**Work order**
Please copy out the entries until you have copied the line that contains "A single-stage vapour-compression", beginning with the first line.

**********
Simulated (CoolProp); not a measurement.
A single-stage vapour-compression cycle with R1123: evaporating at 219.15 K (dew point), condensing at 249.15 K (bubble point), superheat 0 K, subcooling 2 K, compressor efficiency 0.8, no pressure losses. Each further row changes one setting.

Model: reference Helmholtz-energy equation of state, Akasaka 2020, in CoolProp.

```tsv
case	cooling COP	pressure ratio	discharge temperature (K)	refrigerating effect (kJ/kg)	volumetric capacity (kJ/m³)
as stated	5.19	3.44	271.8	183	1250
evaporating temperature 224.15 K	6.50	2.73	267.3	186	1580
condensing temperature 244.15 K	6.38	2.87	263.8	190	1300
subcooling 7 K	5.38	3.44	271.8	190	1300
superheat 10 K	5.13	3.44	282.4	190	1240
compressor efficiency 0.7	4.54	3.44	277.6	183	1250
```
**********

**Problem solution**
Simulated (CoolProp); not a measurement.
A single-stage vapour-compression cycle with R1123: evaporating at 219.15 K (dew point), condensing at 249.15 K (bubble point), superheat 0 K, subcooling 2 K, compressor efficiency 0.8, no pressure losses. Each further row changes one setting.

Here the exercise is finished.